Work task:
Give an exact copy of the lines from the beginning of the listing below to the "Level of theory: unrestricted" line, inclusive.

Stored data:
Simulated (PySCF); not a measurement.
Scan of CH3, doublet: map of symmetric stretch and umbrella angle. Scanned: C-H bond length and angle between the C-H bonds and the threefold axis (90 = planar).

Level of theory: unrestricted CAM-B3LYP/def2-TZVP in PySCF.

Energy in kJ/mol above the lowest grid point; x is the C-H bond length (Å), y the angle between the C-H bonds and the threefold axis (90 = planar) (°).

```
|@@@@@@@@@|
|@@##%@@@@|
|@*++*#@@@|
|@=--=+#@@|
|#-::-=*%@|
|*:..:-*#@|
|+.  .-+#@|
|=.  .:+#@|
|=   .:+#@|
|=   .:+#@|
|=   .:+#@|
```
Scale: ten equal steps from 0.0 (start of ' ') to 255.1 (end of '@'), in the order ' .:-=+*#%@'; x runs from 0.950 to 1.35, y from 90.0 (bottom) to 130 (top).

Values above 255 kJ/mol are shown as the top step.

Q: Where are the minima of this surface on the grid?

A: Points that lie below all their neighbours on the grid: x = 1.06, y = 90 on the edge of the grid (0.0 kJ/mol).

Exercise result:
Simulated (PySCF); not a measurement.
Scan of CH3, doublet: map of symmetric stretch and umbrella angle. Scanned: C-H bond length and angle between the C-H bonds and the threefold axis (90 = planar).

Level of theory: unrestricted CAM-B3LYP/def2-TZVP in PySCF.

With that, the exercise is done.